▶ SOURCE INFORMATION:
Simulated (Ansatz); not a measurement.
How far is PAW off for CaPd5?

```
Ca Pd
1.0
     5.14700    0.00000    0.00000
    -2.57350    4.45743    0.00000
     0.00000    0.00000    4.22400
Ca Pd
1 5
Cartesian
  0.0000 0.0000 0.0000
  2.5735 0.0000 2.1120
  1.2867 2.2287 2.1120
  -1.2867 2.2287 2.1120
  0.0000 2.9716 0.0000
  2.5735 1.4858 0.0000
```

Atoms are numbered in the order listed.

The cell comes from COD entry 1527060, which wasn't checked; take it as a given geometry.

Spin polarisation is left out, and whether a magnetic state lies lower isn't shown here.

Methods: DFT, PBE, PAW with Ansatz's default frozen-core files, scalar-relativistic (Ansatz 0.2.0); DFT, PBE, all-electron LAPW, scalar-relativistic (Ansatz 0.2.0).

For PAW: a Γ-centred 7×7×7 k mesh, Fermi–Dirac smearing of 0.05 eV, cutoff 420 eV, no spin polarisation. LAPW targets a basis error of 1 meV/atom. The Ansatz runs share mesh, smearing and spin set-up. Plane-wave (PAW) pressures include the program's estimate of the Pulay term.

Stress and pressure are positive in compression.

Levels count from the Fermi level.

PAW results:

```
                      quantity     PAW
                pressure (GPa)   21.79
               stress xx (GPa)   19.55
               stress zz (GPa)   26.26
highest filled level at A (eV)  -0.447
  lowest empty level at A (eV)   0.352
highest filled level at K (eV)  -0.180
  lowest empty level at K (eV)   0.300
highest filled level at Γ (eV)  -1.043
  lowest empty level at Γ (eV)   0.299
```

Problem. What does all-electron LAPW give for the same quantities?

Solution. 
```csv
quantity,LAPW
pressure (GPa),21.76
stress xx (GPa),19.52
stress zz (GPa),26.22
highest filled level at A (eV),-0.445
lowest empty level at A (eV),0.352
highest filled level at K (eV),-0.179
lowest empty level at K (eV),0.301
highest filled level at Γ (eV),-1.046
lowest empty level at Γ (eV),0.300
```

▶ ACTION ITEM: Quote the listing above, but only from the line that shows "Methods: DFT, PBE, PAW" through the line that shows "For PAW: a Γ-centred".

▶ EXPECTED ANSWER:
Methods: DFT, PBE, PAW with Ansatz's default frozen-core files, scalar-relativistic (Ansatz 0.2.0); DFT, PBE, all-electron LAPW, scalar-relativistic (Ansatz 0.2.0).

For PAW: a Γ-centred 7×7×7 k mesh, Fermi–Dirac smearing of 0.05 eV, cutoff 420 eV, no spin polarisation. LAPW targets a basis error of 1 meV/atom. The Ansatz runs share mesh, smearing and spin set-up. Plane-wave (PAW) pressures include the program's estimate of the Pulay term.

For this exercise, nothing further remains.